*WORK REQUEST:* Taking the entries below from the top, restate each line exactly and end with the line containing "Left: the surroundings".

=======
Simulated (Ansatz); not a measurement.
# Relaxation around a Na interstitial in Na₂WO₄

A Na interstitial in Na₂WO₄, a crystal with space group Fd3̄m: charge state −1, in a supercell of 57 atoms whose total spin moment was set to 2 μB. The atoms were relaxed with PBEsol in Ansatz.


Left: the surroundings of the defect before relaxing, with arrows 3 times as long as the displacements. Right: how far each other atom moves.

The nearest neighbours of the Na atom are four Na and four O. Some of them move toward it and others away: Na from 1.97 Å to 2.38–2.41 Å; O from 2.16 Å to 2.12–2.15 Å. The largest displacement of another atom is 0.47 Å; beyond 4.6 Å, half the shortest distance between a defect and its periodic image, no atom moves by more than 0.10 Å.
=======

*TASK SOLUTION:*
Simulated (Ansatz); not a measurement.
# Relaxation around a Na interstitial in Na₂WO₄

A Na interstitial in Na₂WO₄, a crystal with space group Fd3̄m: charge state −1, in a supercell of 57 atoms whose total spin moment was set to 2 μB. The atoms were relaxed with PBEsol in Ansatz.


Left: the surroundings of the defect before relaxing, with arrows 3 times as long as the displacements. Right: how far each other atom moves.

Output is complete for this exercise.